═══ Material supplied

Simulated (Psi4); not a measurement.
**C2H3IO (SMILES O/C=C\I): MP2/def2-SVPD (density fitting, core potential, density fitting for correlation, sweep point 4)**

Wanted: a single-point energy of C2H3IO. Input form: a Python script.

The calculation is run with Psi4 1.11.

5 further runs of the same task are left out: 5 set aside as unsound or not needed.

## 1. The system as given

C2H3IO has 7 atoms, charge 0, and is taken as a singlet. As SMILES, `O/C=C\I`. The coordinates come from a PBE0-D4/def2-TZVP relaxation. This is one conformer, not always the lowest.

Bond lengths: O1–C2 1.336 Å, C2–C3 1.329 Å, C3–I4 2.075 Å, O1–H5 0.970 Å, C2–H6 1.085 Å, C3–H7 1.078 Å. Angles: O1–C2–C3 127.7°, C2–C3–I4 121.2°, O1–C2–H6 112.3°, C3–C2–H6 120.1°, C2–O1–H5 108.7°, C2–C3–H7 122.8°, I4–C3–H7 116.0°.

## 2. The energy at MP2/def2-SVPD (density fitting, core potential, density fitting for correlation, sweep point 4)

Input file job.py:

══════

Beginning with the first line of the entries, repeat each line exactly until you have reproduced the one containing "C2H3IO has 7", and add nothing further.

Simulated (Psi4); not a measurement.
**C2H3IO (SMILES O/C=C\I): MP2/def2-SVPD (density fitting, core potential, density fitting for correlation, sweep point 4)**

Wanted: a single-point energy of C2H3IO. Input form: a Python script.

The calculation is run with Psi4 1.11.

5 further runs of the same task are left out: 5 set aside as unsound or not needed.

## 1. The system as given

C2H3IO has 7 atoms, charge 0, and is taken as a singlet. As SMILES, `O/C=C\I`. The coordinates come from a PBE0-D4/def2-TZVP relaxation. This is one conformer, not always the lowest.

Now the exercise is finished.